Available data Start Marker

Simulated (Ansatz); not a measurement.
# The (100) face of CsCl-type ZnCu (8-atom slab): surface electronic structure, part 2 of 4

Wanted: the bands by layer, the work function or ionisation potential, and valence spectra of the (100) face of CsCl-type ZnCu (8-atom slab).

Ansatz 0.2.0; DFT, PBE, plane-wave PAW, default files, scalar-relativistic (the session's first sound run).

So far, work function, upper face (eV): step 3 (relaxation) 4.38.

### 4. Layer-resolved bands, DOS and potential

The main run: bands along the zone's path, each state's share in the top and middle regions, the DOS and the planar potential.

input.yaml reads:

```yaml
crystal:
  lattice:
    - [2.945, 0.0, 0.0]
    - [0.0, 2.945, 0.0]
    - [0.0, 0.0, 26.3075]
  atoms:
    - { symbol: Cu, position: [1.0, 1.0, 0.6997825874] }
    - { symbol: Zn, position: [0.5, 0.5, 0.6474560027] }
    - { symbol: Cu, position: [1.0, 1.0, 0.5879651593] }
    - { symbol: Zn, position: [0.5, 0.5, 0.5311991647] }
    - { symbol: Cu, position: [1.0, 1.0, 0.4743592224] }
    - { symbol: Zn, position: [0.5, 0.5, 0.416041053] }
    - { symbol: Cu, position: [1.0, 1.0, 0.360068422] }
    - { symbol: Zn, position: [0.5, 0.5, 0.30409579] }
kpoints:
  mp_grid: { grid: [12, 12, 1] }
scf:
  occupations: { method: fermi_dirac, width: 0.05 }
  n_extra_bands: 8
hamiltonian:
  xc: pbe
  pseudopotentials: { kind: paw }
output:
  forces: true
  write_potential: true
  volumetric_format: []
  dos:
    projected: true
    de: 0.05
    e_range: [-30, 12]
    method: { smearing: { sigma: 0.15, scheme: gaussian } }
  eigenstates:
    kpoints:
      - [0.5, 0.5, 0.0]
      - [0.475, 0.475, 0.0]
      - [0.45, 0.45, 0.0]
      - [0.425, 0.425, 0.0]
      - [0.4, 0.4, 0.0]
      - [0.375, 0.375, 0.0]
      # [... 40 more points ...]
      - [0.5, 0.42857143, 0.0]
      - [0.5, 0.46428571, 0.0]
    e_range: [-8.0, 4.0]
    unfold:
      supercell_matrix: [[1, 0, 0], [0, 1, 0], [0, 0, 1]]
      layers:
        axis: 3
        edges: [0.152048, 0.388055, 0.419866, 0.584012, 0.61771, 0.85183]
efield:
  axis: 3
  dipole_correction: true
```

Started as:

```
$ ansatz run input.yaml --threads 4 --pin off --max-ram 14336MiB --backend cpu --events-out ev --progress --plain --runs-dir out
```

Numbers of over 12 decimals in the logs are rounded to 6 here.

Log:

Available data End Marker

Activity:
Copy every line of the records above, starting with the first, up to and including the line containing "Wanted: the bands".

Your solution:
Simulated (Ansatz); not a measurement.
# The (100) face of CsCl-type ZnCu (8-atom slab): surface electronic structure, part 2 of 4

Wanted: the bands by layer, the work function or ionisation potential, and valence spectra of the (100) face of CsCl-type ZnCu (8-atom slab).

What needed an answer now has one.